- _Exercise_: Look for the line that has "PySCF 2.14.0. Atoms" in the material below; please repeat it and every line after it, exactly, up to and including the line that has "With the program's", and nothing else.

- _Extracted entries_:
- Opening Delimiter -

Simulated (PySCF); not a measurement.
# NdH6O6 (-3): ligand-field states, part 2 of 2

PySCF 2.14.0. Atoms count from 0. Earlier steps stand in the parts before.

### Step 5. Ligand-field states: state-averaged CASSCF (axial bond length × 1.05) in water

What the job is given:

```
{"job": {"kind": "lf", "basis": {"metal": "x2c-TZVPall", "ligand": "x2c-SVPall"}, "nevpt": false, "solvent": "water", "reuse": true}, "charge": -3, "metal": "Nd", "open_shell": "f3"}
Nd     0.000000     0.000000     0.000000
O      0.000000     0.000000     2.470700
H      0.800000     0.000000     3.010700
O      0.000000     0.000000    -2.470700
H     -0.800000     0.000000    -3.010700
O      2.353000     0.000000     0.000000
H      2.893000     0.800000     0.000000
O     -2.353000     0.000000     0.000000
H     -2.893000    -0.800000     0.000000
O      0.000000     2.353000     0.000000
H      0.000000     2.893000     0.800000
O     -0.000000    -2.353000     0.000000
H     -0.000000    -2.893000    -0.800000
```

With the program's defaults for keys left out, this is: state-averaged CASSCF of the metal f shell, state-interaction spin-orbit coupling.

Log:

- Closing Delimiter -

- _Response area_:
PySCF 2.14.0. Atoms count from 0. Earlier steps stand in the parts before.

### Step 5. Ligand-field states: state-averaged CASSCF (axial bond length × 1.05) in water

What the job is given:

```
{"job": {"kind": "lf", "basis": {"metal": "x2c-TZVPall", "ligand": "x2c-SVPall"}, "nevpt": false, "solvent": "water", "reuse": true}, "charge": -3, "metal": "Nd", "open_shell": "f3"}
Nd     0.000000     0.000000     0.000000
O      0.000000     0.000000     2.470700
H      0.800000     0.000000     3.010700
O      0.000000     0.000000    -2.470700
H     -0.800000     0.000000    -3.010700
O      2.353000     0.000000     0.000000
H      2.893000     0.800000     0.000000
O     -2.353000     0.000000     0.000000
H     -2.893000    -0.800000     0.000000
O      0.000000     2.353000     0.000000
H      0.000000     2.893000     0.800000
O     -0.000000    -2.353000     0.000000
H     -0.000000    -2.893000    -0.800000
```

With the program's defaults for keys left out, this is: state-averaged CASSCF of the metal f shell, state-interaction spin-orbit coupling.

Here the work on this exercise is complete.